Work order: Transcribe every entry word for word.

Data excerpts:
=== Section Start ===

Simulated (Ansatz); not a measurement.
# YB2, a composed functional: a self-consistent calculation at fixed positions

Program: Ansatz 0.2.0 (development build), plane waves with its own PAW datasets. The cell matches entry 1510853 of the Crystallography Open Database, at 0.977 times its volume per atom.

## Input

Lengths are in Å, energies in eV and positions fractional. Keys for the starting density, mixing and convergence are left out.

=== Section End ===

Result:
Simulated (Ansatz); not a measurement.
# YB2, a composed functional: a self-consistent calculation at fixed positions

Program: Ansatz 0.2.0 (development build), plane waves with its own PAW datasets. The cell matches entry 1510853 of the Crystallography Open Database, at 0.977 times its volume per atom.

## Input

Lengths are in Å, energies in eV and positions fractional. Keys for the starting density, mixing and convergence are left out.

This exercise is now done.